Start of Extracted data

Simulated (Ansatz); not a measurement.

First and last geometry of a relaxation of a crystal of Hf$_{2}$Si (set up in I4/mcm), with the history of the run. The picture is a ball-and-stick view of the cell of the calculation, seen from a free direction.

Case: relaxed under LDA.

End of Extracted data

Please give back all of the data exactly as it appears.

[Exercise solution]
Simulated (Ansatz); not a measurement.

First and last geometry of a relaxation of a crystal of Hf$_{2}$Si (set up in I4/mcm), with the history of the run. The picture is a ball-and-stick view of the cell of the calculation, seen from a free direction.

Case: relaxed under LDA.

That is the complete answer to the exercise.